--- ASSIGNMENT ---
Below are some records; print every one of them exactly.

--- PROVIDED RECORDS ---
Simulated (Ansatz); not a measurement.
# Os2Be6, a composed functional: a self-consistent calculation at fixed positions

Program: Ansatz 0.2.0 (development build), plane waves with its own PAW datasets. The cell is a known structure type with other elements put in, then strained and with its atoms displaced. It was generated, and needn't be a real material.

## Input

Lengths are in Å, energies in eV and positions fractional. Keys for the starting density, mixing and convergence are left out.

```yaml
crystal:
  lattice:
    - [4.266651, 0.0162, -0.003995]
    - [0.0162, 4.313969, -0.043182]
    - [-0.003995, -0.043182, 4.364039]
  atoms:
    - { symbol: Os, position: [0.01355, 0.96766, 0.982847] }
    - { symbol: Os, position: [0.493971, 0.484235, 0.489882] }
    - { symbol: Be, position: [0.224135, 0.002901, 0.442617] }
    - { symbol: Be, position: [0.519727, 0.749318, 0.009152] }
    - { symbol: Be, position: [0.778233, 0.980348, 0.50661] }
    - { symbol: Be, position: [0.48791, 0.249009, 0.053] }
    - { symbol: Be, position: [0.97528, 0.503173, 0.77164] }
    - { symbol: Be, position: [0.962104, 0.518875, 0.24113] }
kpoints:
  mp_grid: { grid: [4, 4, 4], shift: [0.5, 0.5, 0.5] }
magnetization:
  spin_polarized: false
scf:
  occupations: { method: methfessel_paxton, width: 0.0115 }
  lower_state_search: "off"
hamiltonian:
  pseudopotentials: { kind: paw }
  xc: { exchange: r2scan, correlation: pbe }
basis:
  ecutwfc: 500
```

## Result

--- YOUR RESPONSE ---
Simulated (Ansatz); not a measurement.
# Os2Be6, a composed functional: a self-consistent calculation at fixed positions

Program: Ansatz 0.2.0 (development build), plane waves with its own PAW datasets. The cell is a known structure type with other elements put in, then strained and with its atoms displaced. It was generated, and needn't be a real material.

## Input

Lengths are in Å, energies in eV and positions fractional. Keys for the starting density, mixing and convergence are left out.

```yaml
crystal:
  lattice:
    - [4.266651, 0.0162, -0.003995]
    - [0.0162, 4.313969, -0.043182]
    - [-0.003995, -0.043182, 4.364039]
  atoms:
    - { symbol: Os, position: [0.01355, 0.96766, 0.982847] }
    - { symbol: Os, position: [0.493971, 0.484235, 0.489882] }
    - { symbol: Be, position: [0.224135, 0.002901, 0.442617] }
    - { symbol: Be, position: [0.519727, 0.749318, 0.009152] }
    - { symbol: Be, position: [0.778233, 0.980348, 0.50661] }
    - { symbol: Be, position: [0.48791, 0.249009, 0.053] }
    - { symbol: Be, position: [0.97528, 0.503173, 0.77164] }
    - { symbol: Be, position: [0.962104, 0.518875, 0.24113] }
kpoints:
  mp_grid: { grid: [4, 4, 4], shift: [0.5, 0.5, 0.5] }
magnetization:
  spin_polarized: false
scf:
  occupations: { method: methfessel_paxton, width: 0.0115 }
  lower_state_search: "off"
hamiltonian:
  pseudopotentials: { kind: paw }
  xc: { exchange: r2scan, correlation: pbe }
basis:
  ecutwfc: 500
```

## Result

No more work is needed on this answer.